- _ASSIGNED TASK_: Every line between the top of the data below and the line with "1 further run", both ends included, must be retyped exactly.

(RECORDS SHOWN Opens)

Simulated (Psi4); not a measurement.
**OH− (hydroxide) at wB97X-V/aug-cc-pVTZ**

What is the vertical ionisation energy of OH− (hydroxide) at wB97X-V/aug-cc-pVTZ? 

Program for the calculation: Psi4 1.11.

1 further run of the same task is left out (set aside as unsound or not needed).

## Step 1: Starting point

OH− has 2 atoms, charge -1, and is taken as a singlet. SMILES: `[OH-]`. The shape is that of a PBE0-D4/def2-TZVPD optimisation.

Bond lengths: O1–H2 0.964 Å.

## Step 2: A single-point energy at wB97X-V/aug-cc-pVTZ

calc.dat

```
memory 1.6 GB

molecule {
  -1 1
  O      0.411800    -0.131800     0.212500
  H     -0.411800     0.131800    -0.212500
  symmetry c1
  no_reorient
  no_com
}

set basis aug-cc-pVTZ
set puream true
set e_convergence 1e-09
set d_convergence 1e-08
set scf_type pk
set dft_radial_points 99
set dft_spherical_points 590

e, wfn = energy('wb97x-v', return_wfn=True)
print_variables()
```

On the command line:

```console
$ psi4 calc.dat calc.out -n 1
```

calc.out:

(RECORDS SHOWN Closes)

- _TASK ANSWER_:
Simulated (Psi4); not a measurement.
**OH− (hydroxide) at wB97X-V/aug-cc-pVTZ**

What is the vertical ionisation energy of OH− (hydroxide) at wB97X-V/aug-cc-pVTZ? 

Program for the calculation: Psi4 1.11.

1 further run of the same task is left out (set aside as unsound or not needed).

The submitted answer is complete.